- [Exercise] The full set of entries, reproduced exactly, is the expected answer.

• • • • •

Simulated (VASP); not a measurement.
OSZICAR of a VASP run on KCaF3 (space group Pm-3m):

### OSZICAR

• • • • •

- [Task response]
Simulated (VASP); not a measurement.
OSZICAR of a VASP run on KCaF3 (space group Pm-3m):

### OSZICAR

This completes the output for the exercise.